(REQUIRED ACTION)
From the first line of the entries below, reproduce everything exactly through the line with "### Which sites", and nothing more.

'''
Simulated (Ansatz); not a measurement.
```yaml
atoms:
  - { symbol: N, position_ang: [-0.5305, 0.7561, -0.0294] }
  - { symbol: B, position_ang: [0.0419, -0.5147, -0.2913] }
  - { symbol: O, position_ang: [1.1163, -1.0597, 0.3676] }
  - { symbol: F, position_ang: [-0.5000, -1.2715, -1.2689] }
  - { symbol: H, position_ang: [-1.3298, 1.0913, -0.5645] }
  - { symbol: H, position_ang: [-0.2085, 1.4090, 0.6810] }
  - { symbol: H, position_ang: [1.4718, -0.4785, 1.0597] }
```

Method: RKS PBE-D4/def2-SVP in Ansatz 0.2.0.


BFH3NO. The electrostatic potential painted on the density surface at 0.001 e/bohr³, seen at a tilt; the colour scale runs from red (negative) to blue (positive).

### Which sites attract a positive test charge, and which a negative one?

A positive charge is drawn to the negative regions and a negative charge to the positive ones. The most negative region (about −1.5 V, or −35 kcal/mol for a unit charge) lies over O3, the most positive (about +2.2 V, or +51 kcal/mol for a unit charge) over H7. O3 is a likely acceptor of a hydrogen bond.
'''

(WORKED SOLUTION)
Simulated (Ansatz); not a measurement.
```yaml
atoms:
  - { symbol: N, position_ang: [-0.5305, 0.7561, -0.0294] }
  - { symbol: B, position_ang: [0.0419, -0.5147, -0.2913] }
  - { symbol: O, position_ang: [1.1163, -1.0597, 0.3676] }
  - { symbol: F, position_ang: [-0.5000, -1.2715, -1.2689] }
  - { symbol: H, position_ang: [-1.3298, 1.0913, -0.5645] }
  - { symbol: H, position_ang: [-0.2085, 1.4090, 0.6810] }
  - { symbol: H, position_ang: [1.4718, -0.4785, 1.0597] }
```

Method: RKS PBE-D4/def2-SVP in Ansatz 0.2.0.


BFH3NO. The electrostatic potential painted on the density surface at 0.001 e/bohr³, seen at a tilt; the colour scale runs from red (negative) to blue (positive).

### Which sites attract a positive test charge, and which a negative one?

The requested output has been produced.